*** Input data ***

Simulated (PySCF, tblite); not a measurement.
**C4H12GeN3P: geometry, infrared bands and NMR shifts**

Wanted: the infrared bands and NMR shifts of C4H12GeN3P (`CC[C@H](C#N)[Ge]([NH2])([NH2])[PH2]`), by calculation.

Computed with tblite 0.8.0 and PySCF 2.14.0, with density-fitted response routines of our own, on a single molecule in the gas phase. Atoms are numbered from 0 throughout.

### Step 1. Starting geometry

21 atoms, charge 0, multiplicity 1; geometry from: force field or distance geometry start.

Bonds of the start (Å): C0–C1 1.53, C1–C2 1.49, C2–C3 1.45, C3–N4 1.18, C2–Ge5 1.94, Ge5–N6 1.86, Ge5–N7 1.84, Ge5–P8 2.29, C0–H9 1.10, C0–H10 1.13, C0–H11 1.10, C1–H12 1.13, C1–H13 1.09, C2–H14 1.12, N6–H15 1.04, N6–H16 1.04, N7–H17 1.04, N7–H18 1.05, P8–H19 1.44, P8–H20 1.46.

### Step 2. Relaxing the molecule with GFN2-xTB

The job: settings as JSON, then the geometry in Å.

***

_Assigned task_
Your response should consist of the data above, duplicated exactly.

_Task answer_
Simulated (PySCF, tblite); not a measurement.
**C4H12GeN3P: geometry, infrared bands and NMR shifts**

Wanted: the infrared bands and NMR shifts of C4H12GeN3P (`CC[C@H](C#N)[Ge]([NH2])([NH2])[PH2]`), by calculation.

Computed with tblite 0.8.0 and PySCF 2.14.0, with density-fitted response routines of our own, on a single molecule in the gas phase. Atoms are numbered from 0 throughout.

### Step 1. Starting geometry

21 atoms, charge 0, multiplicity 1; geometry from: force field or distance geometry start.

Bonds of the start (Å): C0–C1 1.53, C1–C2 1.49, C2–C3 1.45, C3–N4 1.18, C2–Ge5 1.94, Ge5–N6 1.86, Ge5–N7 1.84, Ge5–P8 2.29, C0–H9 1.10, C0–H10 1.13, C0–H11 1.10, C1–H12 1.13, C1–H13 1.09, C2–H14 1.12, N6–H15 1.04, N6–H16 1.04, N7–H17 1.04, N7–H18 1.05, P8–H19 1.44, P8–H20 1.46.

### Step 2. Relaxing the molecule with GFN2-xTB

The job: settings as JSON, then the geometry in Å.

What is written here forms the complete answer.